Dataset:
----------
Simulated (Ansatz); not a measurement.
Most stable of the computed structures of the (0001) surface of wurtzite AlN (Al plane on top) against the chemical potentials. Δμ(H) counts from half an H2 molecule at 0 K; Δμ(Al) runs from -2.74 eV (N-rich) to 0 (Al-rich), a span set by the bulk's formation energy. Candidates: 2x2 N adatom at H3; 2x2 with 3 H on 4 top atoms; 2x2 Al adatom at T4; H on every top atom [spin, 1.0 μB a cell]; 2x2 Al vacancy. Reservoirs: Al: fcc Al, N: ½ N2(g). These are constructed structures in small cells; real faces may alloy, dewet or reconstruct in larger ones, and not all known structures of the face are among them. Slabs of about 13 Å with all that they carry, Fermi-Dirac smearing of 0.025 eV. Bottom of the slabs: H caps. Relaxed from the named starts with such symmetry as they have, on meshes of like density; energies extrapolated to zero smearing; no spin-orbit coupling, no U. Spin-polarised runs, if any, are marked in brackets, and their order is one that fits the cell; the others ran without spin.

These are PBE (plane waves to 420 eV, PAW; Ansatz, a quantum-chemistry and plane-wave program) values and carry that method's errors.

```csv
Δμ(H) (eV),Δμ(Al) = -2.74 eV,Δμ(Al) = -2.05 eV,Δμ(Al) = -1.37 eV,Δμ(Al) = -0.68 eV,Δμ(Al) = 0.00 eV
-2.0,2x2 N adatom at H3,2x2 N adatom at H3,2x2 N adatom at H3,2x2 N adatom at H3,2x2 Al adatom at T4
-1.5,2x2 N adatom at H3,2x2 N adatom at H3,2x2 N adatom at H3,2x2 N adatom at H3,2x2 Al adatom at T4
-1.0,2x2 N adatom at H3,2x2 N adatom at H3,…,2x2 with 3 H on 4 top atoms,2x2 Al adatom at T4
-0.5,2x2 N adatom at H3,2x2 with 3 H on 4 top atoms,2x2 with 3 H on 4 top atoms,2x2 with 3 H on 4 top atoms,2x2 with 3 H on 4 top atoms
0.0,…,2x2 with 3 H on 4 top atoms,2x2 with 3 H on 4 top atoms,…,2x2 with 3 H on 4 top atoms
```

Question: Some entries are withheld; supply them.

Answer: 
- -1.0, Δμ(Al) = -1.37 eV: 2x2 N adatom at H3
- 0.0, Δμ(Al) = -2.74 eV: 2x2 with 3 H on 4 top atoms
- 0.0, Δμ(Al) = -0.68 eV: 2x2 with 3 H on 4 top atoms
----------

All lines from the beginning of the entries through the line marked "Most stable of" are to be output exactly; nothing else belongs in the answer.

Written response:
Simulated (Ansatz); not a measurement.
Most stable of the computed structures of the (0001) surface of wurtzite AlN (Al plane on top) against the chemical potentials. Δμ(H) counts from half an H2 molecule at 0 K; Δμ(Al) runs from -2.74 eV (N-rich) to 0 (Al-rich), a span set by the bulk's formation energy. Candidates: 2x2 N adatom at H3; 2x2 with 3 H on 4 top atoms; 2x2 Al adatom at T4; H on every top atom [spin, 1.0 μB a cell]; 2x2 Al vacancy. Reservoirs: Al: fcc Al, N: ½ N2(g). These are constructed structures in small cells; real faces may alloy, dewet or reconstruct in larger ones, and not all known structures of the face are among them. Slabs of about 13 Å with all that they carry, Fermi-Dirac smearing of 0.025 eV. Bottom of the slabs: H caps. Relaxed from the named starts with such symmetry as they have, on meshes of like density; energies extrapolated to zero smearing; no spin-orbit coupling, no U. Spin-polarised runs, if any, are marked in brackets, and their order is one that fits the cell; the others ran without spin.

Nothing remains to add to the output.